— ACTIVITY —
Write out again each line of the material below, unchanged, from the first one to the line that holds "The species carries".

— SUPPLIED DATA —
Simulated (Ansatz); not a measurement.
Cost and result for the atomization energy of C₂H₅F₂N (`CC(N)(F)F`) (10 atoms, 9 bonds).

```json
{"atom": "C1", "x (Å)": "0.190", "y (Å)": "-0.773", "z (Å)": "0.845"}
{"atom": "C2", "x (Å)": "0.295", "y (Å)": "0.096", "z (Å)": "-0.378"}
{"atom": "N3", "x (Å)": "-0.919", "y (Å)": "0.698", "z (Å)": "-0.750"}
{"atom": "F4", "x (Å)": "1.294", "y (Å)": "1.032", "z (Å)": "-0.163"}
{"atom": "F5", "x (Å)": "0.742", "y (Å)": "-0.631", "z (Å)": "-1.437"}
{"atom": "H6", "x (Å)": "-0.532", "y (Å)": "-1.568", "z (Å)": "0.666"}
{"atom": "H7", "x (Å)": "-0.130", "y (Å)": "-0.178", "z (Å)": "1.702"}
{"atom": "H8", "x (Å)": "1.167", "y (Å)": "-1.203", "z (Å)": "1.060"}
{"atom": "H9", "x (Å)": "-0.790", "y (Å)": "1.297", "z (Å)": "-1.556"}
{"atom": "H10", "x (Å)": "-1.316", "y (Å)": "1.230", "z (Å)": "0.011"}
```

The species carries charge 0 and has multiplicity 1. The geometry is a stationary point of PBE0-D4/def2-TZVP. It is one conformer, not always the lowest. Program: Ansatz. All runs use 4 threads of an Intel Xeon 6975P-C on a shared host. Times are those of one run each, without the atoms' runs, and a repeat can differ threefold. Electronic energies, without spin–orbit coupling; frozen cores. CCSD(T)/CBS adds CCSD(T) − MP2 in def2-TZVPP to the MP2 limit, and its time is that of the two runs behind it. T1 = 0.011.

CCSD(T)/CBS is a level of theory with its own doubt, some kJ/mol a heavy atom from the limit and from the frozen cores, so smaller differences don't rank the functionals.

— WORKED SOLUTION —
Simulated (Ansatz); not a measurement.
Cost and result for the atomization energy of C₂H₅F₂N (`CC(N)(F)F`) (10 atoms, 9 bonds).

```json
{"atom": "C1", "x (Å)": "0.190", "y (Å)": "-0.773", "z (Å)": "0.845"}
{"atom": "C2", "x (Å)": "0.295", "y (Å)": "0.096", "z (Å)": "-0.378"}
{"atom": "N3", "x (Å)": "-0.919", "y (Å)": "0.698", "z (Å)": "-0.750"}
{"atom": "F4", "x (Å)": "1.294", "y (Å)": "1.032", "z (Å)": "-0.163"}
{"atom": "F5", "x (Å)": "0.742", "y (Å)": "-0.631", "z (Å)": "-1.437"}
{"atom": "H6", "x (Å)": "-0.532", "y (Å)": "-1.568", "z (Å)": "0.666"}
{"atom": "H7", "x (Å)": "-0.130", "y (Å)": "-0.178", "z (Å)": "1.702"}
{"atom": "H8", "x (Å)": "1.167", "y (Å)": "-1.203", "z (Å)": "1.060"}
{"atom": "H9", "x (Å)": "-0.790", "y (Å)": "1.297", "z (Å)": "-1.556"}
{"atom": "H10", "x (Å)": "-1.316", "y (Å)": "1.230", "z (Å)": "0.011"}
```

The species carries charge 0 and has multiplicity 1. The geometry is a stationary point of PBE0-D4/def2-TZVP. It is one conformer, not always the lowest. Program: Ansatz. All runs use 4 threads of an Intel Xeon 6975P-C on a shared host. Times are those of one run each, without the atoms' runs, and a repeat can differ threefold. Electronic energies, without spin–orbit coupling; frozen cores. CCSD(T)/CBS adds CCSD(T) − MP2 in def2-TZVPP to the MP2 limit, and its time is that of the two runs behind it. T1 = 0.011.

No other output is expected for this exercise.